● **Records provided**
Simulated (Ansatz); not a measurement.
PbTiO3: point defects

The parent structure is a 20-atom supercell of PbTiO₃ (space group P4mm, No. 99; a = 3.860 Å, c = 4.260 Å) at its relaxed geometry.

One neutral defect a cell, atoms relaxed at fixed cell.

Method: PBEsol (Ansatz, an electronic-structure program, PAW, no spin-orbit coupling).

● **Action item**
Transcribe every record verbatim.

● **Solution**
Simulated (Ansatz); not a measurement.
PbTiO3: point defects

The parent structure is a 20-atom supercell of PbTiO₃ (space group P4mm, No. 99; a = 3.860 Å, c = 4.260 Å) at its relaxed geometry.

One neutral defect a cell, atoms relaxed at fixed cell.

Method: PBEsol (Ansatz, an electronic-structure program, PAW, no spin-orbit coupling).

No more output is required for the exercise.